• [Work task]:
Only the lines from the top of the data through the line containing "Amorphous Nb₄₀O₁₀₀, 140" should be duplicated, exactly as they appear.

• [Data supplied]:
────────────────

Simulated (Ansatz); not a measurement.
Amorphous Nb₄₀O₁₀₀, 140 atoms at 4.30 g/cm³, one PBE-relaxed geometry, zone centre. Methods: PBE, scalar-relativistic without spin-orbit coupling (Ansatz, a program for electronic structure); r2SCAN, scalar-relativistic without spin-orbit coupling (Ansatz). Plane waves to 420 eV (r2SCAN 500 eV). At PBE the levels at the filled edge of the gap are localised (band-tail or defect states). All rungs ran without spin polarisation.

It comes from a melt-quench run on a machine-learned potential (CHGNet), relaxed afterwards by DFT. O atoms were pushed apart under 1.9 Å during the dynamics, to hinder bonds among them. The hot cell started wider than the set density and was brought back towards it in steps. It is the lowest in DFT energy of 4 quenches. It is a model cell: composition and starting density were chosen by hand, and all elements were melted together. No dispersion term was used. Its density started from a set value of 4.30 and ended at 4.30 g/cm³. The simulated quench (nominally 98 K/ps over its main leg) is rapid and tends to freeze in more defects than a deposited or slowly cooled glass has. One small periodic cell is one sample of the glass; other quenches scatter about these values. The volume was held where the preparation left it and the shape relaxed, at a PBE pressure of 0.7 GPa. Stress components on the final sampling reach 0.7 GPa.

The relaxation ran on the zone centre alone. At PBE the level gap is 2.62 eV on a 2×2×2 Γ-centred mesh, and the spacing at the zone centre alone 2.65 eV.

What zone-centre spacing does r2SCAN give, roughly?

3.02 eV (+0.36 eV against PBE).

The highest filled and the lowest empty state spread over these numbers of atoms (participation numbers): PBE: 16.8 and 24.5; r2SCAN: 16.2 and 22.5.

────────────────

• [Answer space]:
Simulated (Ansatz); not a measurement.
Amorphous Nb₄₀O₁₀₀, 140 atoms at 4.30 g/cm³, one PBE-relaxed geometry, zone centre. Methods: PBE, scalar-relativistic without spin-orbit coupling (Ansatz, a program for electronic structure); r2SCAN, scalar-relativistic without spin-orbit coupling (Ansatz). Plane waves to 420 eV (r2SCAN 500 eV). At PBE the levels at the filled edge of the gap are localised (band-tail or defect states). All rungs ran without spin polarisation.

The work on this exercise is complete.